- Work task
Using the data below, return the stretch from the line that contains "- Valence electrons: 47" through the line that contains "- k-points at the start of the run: 38", both included, exactly as it stands and nothing beyond it.

- Supplied information
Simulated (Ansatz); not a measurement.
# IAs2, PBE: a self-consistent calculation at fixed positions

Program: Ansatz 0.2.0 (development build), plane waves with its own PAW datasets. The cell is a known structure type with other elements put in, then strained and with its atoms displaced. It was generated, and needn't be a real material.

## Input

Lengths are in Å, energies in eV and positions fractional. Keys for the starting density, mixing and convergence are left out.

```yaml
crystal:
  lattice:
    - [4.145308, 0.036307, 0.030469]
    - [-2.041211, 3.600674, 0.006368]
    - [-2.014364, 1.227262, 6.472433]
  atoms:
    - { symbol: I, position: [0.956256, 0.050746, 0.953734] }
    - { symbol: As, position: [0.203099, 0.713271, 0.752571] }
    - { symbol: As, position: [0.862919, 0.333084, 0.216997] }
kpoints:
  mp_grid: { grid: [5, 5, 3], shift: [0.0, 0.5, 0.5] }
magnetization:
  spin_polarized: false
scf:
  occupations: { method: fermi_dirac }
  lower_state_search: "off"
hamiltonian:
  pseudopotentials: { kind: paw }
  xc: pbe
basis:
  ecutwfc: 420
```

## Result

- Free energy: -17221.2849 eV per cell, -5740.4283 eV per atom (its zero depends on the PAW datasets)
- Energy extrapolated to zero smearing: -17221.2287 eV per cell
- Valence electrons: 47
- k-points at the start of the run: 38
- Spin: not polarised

- Task answer
- Valence electrons: 47
- k-points at the start of the run: 38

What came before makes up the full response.